**ACTION ITEM:**
Would you return, word for word, the lines of the data below from the line with "Charge 0, spin multiplicity 1." through the line with "Q: Estimate the", and no others?

++++++

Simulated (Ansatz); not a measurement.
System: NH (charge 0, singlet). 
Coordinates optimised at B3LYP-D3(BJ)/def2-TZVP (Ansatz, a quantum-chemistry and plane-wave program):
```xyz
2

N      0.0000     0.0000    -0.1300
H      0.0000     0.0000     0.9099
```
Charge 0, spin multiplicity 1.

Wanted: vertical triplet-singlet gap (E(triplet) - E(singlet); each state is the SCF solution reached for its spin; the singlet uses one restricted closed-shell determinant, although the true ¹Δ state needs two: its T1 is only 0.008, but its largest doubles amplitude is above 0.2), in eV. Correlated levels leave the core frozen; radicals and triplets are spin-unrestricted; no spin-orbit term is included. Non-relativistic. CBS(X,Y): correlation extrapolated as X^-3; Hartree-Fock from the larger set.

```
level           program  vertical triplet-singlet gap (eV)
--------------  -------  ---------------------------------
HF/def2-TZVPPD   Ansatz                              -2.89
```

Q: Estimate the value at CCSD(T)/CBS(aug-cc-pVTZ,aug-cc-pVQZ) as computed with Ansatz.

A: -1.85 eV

++++++

**WRITTEN RESPONSE:**
Charge 0, spin multiplicity 1.

Wanted: vertical triplet-singlet gap (E(triplet) - E(singlet); each state is the SCF solution reached for its spin; the singlet uses one restricted closed-shell determinant, although the true ¹Δ state needs two: its T1 is only 0.008, but its largest doubles amplitude is above 0.2), in eV. Correlated levels leave the core frozen; radicals and triplets are spin-unrestricted; no spin-orbit term is included. Non-relativistic. CBS(X,Y): correlation extrapolated as X^-3; Hartree-Fock from the larger set.

```
level           program  vertical triplet-singlet gap (eV)
--------------  -------  ---------------------------------
HF/def2-TZVPPD   Ansatz                              -2.89
```

Q: Estimate the value at CCSD(T)/CBS(aug-cc-pVTZ,aug-cc-pVQZ) as computed with Ansatz.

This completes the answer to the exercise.